▸ DATA TO EXAMINE:
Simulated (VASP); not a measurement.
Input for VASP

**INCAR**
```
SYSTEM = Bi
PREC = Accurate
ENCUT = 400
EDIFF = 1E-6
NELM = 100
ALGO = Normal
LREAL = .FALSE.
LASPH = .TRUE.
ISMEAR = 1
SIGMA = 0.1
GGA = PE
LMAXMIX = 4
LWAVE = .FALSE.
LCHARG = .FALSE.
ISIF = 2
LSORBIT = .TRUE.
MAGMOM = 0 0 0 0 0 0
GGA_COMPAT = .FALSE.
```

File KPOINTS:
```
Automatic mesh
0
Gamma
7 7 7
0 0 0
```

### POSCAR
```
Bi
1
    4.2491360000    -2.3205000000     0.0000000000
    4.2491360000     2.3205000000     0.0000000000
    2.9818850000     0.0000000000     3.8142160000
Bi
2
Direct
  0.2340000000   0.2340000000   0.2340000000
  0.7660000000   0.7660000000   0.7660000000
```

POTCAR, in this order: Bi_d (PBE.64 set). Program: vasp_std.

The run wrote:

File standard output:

▸ WORK ITEM: Exactly as they appear, copy the lines of the listing above from the first through the one that contains "POTCAR, in this", and nothing more.

▸ EXPECTED ANSWER:
Simulated (VASP); not a measurement.
Input for VASP

**INCAR**
```
SYSTEM = Bi
PREC = Accurate
ENCUT = 400
EDIFF = 1E-6
NELM = 100
ALGO = Normal
LREAL = .FALSE.
LASPH = .TRUE.
ISMEAR = 1
SIGMA = 0.1
GGA = PE
LMAXMIX = 4
LWAVE = .FALSE.
LCHARG = .FALSE.
ISIF = 2
LSORBIT = .TRUE.
MAGMOM = 0 0 0 0 0 0
GGA_COMPAT = .FALSE.
```

File KPOINTS:
```
Automatic mesh
0
Gamma
7 7 7
0 0 0
```

### POSCAR
```
Bi
1
    4.2491360000    -2.3205000000     0.0000000000
    4.2491360000     2.3205000000     0.0000000000
    2.9818850000     0.0000000000     3.8142160000
Bi
2
Direct
  0.2340000000   0.2340000000   0.2340000000
  0.7660000000   0.7660000000   0.7660000000
```

POTCAR, in this order: Bi_d (PBE.64 set). Program: vasp_std.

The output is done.